(Beginning of DATASET CONTENT)

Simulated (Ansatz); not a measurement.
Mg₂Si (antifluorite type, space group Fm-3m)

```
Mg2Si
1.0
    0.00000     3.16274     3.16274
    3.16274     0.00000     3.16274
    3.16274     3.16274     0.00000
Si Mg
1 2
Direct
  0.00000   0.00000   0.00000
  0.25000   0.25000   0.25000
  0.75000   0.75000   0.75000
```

(End of DATASET CONTENT)

_TASK ITEM_
In full and without error, restate the data.

_TASK ANSWER_
Simulated (Ansatz); not a measurement.
Mg₂Si (antifluorite type, space group Fm-3m)

```
Mg2Si
1.0
    0.00000     3.16274     3.16274
    3.16274     0.00000     3.16274
    3.16274     3.16274     0.00000
Si Mg
1 2
Direct
  0.00000   0.00000   0.00000
  0.25000   0.25000   0.25000
  0.75000   0.75000   0.75000
```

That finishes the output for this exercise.